Required action: Each line of the entries, from the first to the line containing "# A ladder of", is to be transcribed exactly as it stands; include no other lines.

Excerpted records:
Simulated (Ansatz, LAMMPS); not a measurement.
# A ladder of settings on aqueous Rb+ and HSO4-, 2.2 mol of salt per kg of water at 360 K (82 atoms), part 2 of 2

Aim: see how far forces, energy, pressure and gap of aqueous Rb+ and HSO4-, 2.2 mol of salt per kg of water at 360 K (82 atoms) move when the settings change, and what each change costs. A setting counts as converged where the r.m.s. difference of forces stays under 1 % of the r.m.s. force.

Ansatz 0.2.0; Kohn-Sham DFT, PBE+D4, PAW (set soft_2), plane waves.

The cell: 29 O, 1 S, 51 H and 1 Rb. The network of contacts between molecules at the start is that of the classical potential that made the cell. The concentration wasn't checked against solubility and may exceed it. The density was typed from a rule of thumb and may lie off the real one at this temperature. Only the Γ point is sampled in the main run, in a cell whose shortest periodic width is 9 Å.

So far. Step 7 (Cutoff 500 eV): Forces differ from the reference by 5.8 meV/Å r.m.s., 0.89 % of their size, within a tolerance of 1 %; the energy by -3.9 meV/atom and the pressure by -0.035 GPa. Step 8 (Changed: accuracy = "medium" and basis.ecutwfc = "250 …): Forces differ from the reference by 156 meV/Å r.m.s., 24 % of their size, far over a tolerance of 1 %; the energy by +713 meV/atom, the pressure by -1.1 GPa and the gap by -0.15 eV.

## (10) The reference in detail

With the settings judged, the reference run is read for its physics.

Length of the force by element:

Response:
Simulated (Ansatz, LAMMPS); not a measurement.
# A ladder of settings on aqueous Rb+ and HSO4-, 2.2 mol of salt per kg of water at 360 K (82 atoms), part 2 of 2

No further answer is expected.